◆ **Requirement**: Only the lines from the top of the following listing through the line with "The cell was" belong in your answer, exactly as written.

*** Given records Section Begins ***

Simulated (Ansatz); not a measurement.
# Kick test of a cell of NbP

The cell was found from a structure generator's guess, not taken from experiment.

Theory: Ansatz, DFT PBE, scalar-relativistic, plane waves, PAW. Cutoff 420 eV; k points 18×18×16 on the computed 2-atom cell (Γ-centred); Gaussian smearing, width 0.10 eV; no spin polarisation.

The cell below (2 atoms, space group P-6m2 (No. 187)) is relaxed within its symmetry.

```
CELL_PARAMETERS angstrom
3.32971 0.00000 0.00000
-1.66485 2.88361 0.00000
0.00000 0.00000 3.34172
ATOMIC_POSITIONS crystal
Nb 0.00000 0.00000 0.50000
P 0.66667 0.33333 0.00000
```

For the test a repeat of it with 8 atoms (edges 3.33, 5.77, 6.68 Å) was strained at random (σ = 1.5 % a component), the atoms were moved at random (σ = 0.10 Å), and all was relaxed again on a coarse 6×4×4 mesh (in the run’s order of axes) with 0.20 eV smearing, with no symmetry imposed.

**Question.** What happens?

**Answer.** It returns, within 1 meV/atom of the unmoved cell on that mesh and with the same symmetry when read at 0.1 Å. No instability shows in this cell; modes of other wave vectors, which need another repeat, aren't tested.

*** Given records Section Ends ***

◆ **Task solution**:
Simulated (Ansatz); not a measurement.
# Kick test of a cell of NbP

The cell was found from a structure generator's guess, not taken from experiment.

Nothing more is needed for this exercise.